## Activity
Transcribe the listing below from its opening line up to and including the line that contains "Wanted: excitation energies"; reproduce nothing else.

--------------------

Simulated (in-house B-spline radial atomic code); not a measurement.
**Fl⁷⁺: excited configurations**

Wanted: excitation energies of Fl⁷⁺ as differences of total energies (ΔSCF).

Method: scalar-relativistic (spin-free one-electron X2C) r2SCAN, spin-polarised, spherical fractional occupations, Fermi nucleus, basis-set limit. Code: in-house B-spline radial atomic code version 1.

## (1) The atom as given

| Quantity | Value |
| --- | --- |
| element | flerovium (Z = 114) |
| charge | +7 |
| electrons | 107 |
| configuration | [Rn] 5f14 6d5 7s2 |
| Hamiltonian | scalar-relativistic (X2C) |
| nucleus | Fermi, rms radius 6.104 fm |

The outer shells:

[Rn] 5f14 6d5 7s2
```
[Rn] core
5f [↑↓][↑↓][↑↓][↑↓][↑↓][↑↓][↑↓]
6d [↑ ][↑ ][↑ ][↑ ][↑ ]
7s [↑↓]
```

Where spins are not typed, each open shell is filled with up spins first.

--------------------

## Answer area
Simulated (in-house B-spline radial atomic code); not a measurement.
**Fl⁷⁺: excited configurations**

Wanted: excitation energies of Fl⁷⁺ as differences of total energies (ΔSCF).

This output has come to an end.